▸ **Dataset excerpts**:
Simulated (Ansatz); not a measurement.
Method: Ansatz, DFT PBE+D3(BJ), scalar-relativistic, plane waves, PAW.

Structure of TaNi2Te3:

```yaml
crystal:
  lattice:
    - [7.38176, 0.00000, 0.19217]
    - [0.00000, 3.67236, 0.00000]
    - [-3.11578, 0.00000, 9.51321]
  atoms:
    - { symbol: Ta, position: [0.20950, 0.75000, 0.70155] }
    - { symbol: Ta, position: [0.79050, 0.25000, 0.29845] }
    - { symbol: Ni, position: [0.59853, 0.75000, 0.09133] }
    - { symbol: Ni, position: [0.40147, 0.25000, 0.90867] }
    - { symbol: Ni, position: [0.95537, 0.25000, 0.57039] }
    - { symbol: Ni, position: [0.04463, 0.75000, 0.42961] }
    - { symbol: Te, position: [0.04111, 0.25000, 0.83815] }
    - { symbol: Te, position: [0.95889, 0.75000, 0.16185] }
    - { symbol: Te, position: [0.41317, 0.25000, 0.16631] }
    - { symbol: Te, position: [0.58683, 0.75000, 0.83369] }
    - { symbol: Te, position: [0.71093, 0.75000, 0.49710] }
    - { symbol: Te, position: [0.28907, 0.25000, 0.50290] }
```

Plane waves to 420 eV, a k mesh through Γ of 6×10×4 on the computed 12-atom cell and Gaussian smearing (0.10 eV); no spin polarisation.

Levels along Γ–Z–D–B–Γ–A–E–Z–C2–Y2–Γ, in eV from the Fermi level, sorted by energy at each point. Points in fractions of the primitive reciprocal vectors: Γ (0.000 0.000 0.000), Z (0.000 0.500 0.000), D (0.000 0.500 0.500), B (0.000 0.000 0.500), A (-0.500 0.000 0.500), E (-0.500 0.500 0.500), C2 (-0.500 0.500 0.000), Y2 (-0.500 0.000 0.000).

▸ **Requirement**: Which lines above run from the one containing "Method: Ansatz, DFT" down to the one containing "Plane waves to"? Repeat exactly those, both ends included, and nothing else.

▸ **Response area**:
Method: Ansatz, DFT PBE+D3(BJ), scalar-relativistic, plane waves, PAW.

Structure of TaNi2Te3:

```yaml
crystal:
  lattice:
    - [7.38176, 0.00000, 0.19217]
    - [0.00000, 3.67236, 0.00000]
    - [-3.11578, 0.00000, 9.51321]
  atoms:
    - { symbol: Ta, position: [0.20950, 0.75000, 0.70155] }
    - { symbol: Ta, position: [0.79050, 0.25000, 0.29845] }
    - { symbol: Ni, position: [0.59853, 0.75000, 0.09133] }
    - { symbol: Ni, position: [0.40147, 0.25000, 0.90867] }
    - { symbol: Ni, position: [0.95537, 0.25000, 0.57039] }
    - { symbol: Ni, position: [0.04463, 0.75000, 0.42961] }
    - { symbol: Te, position: [0.04111, 0.25000, 0.83815] }
    - { symbol: Te, position: [0.95889, 0.75000, 0.16185] }
    - { symbol: Te, position: [0.41317, 0.25000, 0.16631] }
    - { symbol: Te, position: [0.58683, 0.75000, 0.83369] }
    - { symbol: Te, position: [0.71093, 0.75000, 0.49710] }
    - { symbol: Te, position: [0.28907, 0.25000, 0.50290] }
```

Plane waves to 420 eV, a k mesh through Γ of 6×10×4 on the computed 12-atom cell and Gaussian smearing (0.10 eV); no spin polarisation.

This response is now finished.